- Dataset extract
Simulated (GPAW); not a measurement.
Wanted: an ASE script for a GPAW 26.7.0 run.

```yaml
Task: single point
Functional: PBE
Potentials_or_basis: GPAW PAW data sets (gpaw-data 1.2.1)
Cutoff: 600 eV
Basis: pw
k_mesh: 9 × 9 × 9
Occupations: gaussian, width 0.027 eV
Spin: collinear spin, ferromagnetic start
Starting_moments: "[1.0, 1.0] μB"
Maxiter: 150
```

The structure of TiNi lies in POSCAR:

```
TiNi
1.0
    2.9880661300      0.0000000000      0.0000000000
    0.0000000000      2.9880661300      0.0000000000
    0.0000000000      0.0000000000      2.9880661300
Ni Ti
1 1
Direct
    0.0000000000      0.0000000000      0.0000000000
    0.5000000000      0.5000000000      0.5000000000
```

- Required action
Copy all of the data. Keep every word exactly as it is.

- Solution
Simulated (GPAW); not a measurement.
Wanted: an ASE script for a GPAW 26.7.0 run.

```yaml
Task: single point
Functional: PBE
Potentials_or_basis: GPAW PAW data sets (gpaw-data 1.2.1)
Cutoff: 600 eV
Basis: pw
k_mesh: 9 × 9 × 9
Occupations: gaussian, width 0.027 eV
Spin: collinear spin, ferromagnetic start
Starting_moments: "[1.0, 1.0] μB"
Maxiter: 150
```

The structure of TiNi lies in POSCAR:

```
TiNi
1.0
    2.9880661300      0.0000000000      0.0000000000
    0.0000000000      2.9880661300      0.0000000000
    0.0000000000      0.0000000000      2.9880661300
Ni Ti
1 1
Direct
    0.0000000000      0.0000000000      0.0000000000
    0.5000000000      0.5000000000      0.5000000000
```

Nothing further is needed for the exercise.